• **DATA SECTION**
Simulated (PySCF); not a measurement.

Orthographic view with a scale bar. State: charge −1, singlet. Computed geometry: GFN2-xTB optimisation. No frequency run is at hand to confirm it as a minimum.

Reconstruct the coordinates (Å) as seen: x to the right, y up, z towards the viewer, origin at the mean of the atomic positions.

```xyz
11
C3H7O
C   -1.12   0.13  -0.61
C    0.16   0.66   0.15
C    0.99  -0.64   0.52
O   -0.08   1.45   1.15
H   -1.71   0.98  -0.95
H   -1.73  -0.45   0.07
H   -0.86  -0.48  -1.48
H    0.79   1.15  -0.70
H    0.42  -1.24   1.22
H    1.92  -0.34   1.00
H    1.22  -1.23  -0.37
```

• **WORK REQUEST**
Go through the data and copy each line exactly as it reads.

• **EXERCISE RESPONSE**
Simulated (PySCF); not a measurement.

Orthographic view with a scale bar. State: charge −1, singlet. Computed geometry: GFN2-xTB optimisation. No frequency run is at hand to confirm it as a minimum.

Reconstruct the coordinates (Å) as seen: x to the right, y up, z towards the viewer, origin at the mean of the atomic positions.

```xyz
11
C3H7O
C   -1.12   0.13  -0.61
C    0.16   0.66   0.15
C    0.99  -0.64   0.52
O   -0.08   1.45   1.15
H   -1.71   0.98  -0.95
H   -1.73  -0.45   0.07
H   -0.86  -0.48  -1.48
H    0.79   1.15  -0.70
H    0.42  -1.24   1.22
H    1.92  -0.34   1.00
H    1.22  -1.23  -0.37
```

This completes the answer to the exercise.